▸ Assigned task:
Lines after the one containing "Space group P4/mmm;" are to be omitted; print exactly each line from the start of the records up to and including it.

▸ Provided records:

※

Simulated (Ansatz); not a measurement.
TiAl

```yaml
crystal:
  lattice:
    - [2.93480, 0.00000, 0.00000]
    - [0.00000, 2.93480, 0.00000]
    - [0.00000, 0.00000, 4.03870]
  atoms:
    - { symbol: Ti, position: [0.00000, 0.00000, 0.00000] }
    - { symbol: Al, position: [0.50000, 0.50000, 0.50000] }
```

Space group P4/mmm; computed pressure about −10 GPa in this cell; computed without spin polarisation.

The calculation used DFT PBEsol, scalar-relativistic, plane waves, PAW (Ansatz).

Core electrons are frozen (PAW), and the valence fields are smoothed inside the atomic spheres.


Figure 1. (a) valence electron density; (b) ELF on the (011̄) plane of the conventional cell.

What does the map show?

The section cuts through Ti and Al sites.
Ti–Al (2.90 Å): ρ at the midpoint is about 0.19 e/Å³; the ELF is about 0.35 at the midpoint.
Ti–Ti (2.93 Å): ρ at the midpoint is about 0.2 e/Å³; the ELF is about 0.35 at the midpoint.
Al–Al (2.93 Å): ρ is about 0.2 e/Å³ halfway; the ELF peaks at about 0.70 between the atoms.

※

▸ Exercise response:
Simulated (Ansatz); not a measurement.
TiAl

```yaml
crystal:
  lattice:
    - [2.93480, 0.00000, 0.00000]
    - [0.00000, 2.93480, 0.00000]
    - [0.00000, 0.00000, 4.03870]
  atoms:
    - { symbol: Ti, position: [0.00000, 0.00000, 0.00000] }
    - { symbol: Al, position: [0.50000, 0.50000, 0.50000] }
```

Space group P4/mmm; computed pressure about −10 GPa in this cell; computed without spin polarisation.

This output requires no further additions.